## [Work request]
Reproduce the lines of the listing exactly, beginning at the top, until the line with "12.402 | [?] | [?] | [?] |" has been reproduced too.

Dataset content Block Start
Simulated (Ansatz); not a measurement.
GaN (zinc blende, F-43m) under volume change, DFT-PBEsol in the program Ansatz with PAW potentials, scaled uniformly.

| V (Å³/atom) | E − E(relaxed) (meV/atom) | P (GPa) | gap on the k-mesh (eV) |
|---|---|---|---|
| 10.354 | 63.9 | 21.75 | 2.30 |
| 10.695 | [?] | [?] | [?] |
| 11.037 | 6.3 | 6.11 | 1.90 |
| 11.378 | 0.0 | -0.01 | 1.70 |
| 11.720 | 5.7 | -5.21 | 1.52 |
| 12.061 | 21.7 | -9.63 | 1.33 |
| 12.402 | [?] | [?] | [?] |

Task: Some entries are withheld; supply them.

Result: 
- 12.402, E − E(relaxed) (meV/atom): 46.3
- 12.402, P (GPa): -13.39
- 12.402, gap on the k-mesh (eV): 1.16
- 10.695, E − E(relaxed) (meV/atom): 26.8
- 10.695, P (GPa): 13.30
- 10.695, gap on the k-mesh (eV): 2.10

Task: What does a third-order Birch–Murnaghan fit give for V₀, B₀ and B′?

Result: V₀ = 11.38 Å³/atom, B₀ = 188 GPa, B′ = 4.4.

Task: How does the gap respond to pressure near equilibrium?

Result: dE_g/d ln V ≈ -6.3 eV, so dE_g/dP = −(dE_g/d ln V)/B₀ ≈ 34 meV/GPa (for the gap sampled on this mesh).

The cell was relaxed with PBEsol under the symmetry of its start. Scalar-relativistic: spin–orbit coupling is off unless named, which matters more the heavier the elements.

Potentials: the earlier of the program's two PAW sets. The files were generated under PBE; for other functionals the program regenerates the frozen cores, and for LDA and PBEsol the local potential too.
Dataset content Block End

## [Exercise response]
Simulated (Ansatz); not a measurement.
GaN (zinc blende, F-43m) under volume change, DFT-PBEsol in the program Ansatz with PAW potentials, scaled uniformly.

| V (Å³/atom) | E − E(relaxed) (meV/atom) | P (GPa) | gap on the k-mesh (eV) |
|---|---|---|---|
| 10.354 | 63.9 | 21.75 | 2.30 |
| 10.695 | [?] | [?] | [?] |
| 11.037 | 6.3 | 6.11 | 1.90 |
| 11.378 | 0.0 | -0.01 | 1.70 |
| 11.720 | 5.7 | -5.21 | 1.52 |
| 12.061 | 21.7 | -9.63 | 1.33 |
| 12.402 | [?] | [?] | [?] |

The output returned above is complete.